GIVEN INFORMATION.
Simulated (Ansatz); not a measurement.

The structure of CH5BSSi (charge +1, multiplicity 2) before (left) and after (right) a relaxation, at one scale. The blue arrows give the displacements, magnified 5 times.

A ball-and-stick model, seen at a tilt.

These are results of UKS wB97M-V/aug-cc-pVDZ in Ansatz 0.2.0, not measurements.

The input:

WORK ITEM. The material shown above is to be retyped in full, without alteration.

EXERCISE RESULT.
Simulated (Ansatz); not a measurement.

The structure of CH5BSSi (charge +1, multiplicity 2) before (left) and after (right) a relaxation, at one scale. The blue arrows give the displacements, magnified 5 times.

A ball-and-stick model, seen at a tilt.

These are results of UKS wB97M-V/aug-cc-pVDZ in Ansatz 0.2.0, not measurements.

The input:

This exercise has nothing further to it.